### [Work order]
Your answer is the lines below, exactly, from the one that contains "It took 3.9" through the one that contains "[Runs of the", both included.

### [Information provided]
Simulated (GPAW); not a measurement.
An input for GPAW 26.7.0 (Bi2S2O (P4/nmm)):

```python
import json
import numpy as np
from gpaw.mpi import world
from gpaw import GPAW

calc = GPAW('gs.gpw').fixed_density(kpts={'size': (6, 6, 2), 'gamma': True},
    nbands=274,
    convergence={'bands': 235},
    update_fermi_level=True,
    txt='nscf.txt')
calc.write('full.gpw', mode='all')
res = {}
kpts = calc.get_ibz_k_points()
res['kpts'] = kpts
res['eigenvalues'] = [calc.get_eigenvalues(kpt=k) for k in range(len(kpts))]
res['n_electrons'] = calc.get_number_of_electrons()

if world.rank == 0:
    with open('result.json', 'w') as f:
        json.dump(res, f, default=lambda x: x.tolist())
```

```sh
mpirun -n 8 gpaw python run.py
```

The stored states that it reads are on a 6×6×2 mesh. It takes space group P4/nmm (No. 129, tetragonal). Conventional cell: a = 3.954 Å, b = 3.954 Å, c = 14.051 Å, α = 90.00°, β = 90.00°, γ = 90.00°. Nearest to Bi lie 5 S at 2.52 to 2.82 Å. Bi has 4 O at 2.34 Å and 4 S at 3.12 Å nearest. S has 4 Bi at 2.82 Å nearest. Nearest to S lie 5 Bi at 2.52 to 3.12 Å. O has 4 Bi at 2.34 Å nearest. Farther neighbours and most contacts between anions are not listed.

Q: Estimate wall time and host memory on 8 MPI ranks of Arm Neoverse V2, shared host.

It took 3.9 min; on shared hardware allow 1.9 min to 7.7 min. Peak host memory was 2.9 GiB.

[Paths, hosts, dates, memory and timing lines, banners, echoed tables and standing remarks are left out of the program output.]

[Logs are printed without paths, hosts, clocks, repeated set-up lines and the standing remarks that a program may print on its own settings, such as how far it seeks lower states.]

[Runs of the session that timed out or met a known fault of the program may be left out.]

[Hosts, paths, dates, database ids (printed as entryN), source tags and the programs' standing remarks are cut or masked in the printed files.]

### [Worked solution]
It took 3.9 min; on shared hardware allow 1.9 min to 7.7 min. Peak host memory was 2.9 GiB.

[Paths, hosts, dates, memory and timing lines, banners, echoed tables and standing remarks are left out of the program output.]

[Logs are printed without paths, hosts, clocks, repeated set-up lines and the standing remarks that a program may print on its own settings, such as how far it seeks lower states.]

[Runs of the session that timed out or met a known fault of the program may be left out.]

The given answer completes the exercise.